WORK INSTRUCTION:
Write out, from the entries below, exactly the lines that run between the lines holding "Q: Where would" and "From the same", inclusive, and stop there.

RECORDED DATA:
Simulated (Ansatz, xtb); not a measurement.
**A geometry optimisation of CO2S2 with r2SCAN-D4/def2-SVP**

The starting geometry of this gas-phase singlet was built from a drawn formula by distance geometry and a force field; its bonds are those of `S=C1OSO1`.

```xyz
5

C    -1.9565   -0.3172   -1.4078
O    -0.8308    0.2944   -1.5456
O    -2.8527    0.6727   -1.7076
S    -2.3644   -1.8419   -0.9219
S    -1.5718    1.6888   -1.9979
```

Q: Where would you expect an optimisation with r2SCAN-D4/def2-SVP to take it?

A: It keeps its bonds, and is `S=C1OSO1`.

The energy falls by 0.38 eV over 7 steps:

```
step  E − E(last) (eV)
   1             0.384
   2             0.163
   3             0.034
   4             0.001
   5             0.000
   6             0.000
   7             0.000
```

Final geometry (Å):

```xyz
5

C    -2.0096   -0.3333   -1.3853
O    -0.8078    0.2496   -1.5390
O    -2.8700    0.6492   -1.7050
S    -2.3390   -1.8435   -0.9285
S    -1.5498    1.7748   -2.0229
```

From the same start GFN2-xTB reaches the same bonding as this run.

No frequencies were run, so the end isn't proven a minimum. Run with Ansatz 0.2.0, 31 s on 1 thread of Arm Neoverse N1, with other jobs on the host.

WRITTEN RESPONSE:
Q: Where would you expect an optimisation with r2SCAN-D4/def2-SVP to take it?

A: It keeps its bonds, and is `S=C1OSO1`.

The energy falls by 0.38 eV over 7 steps:

```
step  E − E(last) (eV)
   1             0.384
   2             0.163
   3             0.034
   4             0.001
   5             0.000
   6             0.000
   7             0.000
```

Final geometry (Å):

```xyz
5

C    -2.0096   -0.3333   -1.3853
O    -0.8078    0.2496   -1.5390
O    -2.8700    0.6492   -1.7050
S    -2.3390   -1.8435   -0.9285
S    -1.5498    1.7748   -2.0229
```

From the same start GFN2-xTB reaches the same bonding as this run.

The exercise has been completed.